● **TASK ITEM**
Reproduce the material that follows, please, but only from its first line to the line containing "- Spin: not polarised", inclusive.

● **DATASET EXTRACT**
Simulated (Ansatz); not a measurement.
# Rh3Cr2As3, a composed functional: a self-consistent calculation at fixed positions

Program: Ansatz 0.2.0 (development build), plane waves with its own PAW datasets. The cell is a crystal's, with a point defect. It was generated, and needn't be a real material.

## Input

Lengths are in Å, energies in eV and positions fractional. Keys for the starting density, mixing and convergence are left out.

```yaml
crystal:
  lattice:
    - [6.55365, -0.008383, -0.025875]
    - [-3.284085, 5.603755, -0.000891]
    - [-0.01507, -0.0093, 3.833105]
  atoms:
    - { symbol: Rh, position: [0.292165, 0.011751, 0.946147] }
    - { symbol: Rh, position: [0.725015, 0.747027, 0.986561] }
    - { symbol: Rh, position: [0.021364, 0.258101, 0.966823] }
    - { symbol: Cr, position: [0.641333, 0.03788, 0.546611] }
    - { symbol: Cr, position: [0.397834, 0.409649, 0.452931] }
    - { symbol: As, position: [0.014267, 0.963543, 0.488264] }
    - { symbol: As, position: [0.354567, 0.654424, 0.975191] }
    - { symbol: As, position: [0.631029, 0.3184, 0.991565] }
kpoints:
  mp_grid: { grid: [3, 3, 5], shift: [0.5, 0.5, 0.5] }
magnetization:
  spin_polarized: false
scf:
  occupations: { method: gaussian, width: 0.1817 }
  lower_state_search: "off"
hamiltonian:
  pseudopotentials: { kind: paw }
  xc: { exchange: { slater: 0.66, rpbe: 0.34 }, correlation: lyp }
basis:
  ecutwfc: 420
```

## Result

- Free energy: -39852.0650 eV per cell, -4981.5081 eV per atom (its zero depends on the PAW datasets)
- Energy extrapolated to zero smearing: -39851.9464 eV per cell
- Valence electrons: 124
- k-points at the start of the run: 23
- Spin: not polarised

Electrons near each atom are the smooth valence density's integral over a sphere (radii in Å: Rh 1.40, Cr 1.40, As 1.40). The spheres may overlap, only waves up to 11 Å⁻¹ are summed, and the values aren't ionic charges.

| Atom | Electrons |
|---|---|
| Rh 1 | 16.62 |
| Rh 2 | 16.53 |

● **WRITTEN REPLY**
Simulated (Ansatz); not a measurement.
# Rh3Cr2As3, a composed functional: a self-consistent calculation at fixed positions

Program: Ansatz 0.2.0 (development build), plane waves with its own PAW datasets. The cell is a crystal's, with a point defect. It was generated, and needn't be a real material.

## Input

Lengths are in Å, energies in eV and positions fractional. Keys for the starting density, mixing and convergence are left out.

```yaml
crystal:
  lattice:
    - [6.55365, -0.008383, -0.025875]
    - [-3.284085, 5.603755, -0.000891]
    - [-0.01507, -0.0093, 3.833105]
  atoms:
    - { symbol: Rh, position: [0.292165, 0.011751, 0.946147] }
    - { symbol: Rh, position: [0.725015, 0.747027, 0.986561] }
    - { symbol: Rh, position: [0.021364, 0.258101, 0.966823] }
    - { symbol: Cr, position: [0.641333, 0.03788, 0.546611] }
    - { symbol: Cr, position: [0.397834, 0.409649, 0.452931] }
    - { symbol: As, position: [0.014267, 0.963543, 0.488264] }
    - { symbol: As, position: [0.354567, 0.654424, 0.975191] }
    - { symbol: As, position: [0.631029, 0.3184, 0.991565] }
kpoints:
  mp_grid: { grid: [3, 3, 5], shift: [0.5, 0.5, 0.5] }
magnetization:
  spin_polarized: false
scf:
  occupations: { method: gaussian, width: 0.1817 }
  lower_state_search: "off"
hamiltonian:
  pseudopotentials: { kind: paw }
  xc: { exchange: { slater: 0.66, rpbe: 0.34 }, correlation: lyp }
basis:
  ecutwfc: 420
```

## Result

- Free energy: -39852.0650 eV per cell, -4981.5081 eV per atom (its zero depends on the PAW datasets)
- Energy extrapolated to zero smearing: -39851.9464 eV per cell
- Valence electrons: 124
- k-points at the start of the run: 23
- Spin: not polarised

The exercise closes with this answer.